↓↓↓
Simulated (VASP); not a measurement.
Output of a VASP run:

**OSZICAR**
↑↑↑

◆ **Brief**: Retype all of the material exactly as it stands above.

◆ **Solution**:
Simulated (VASP); not a measurement.
Output of a VASP run:

**OSZICAR**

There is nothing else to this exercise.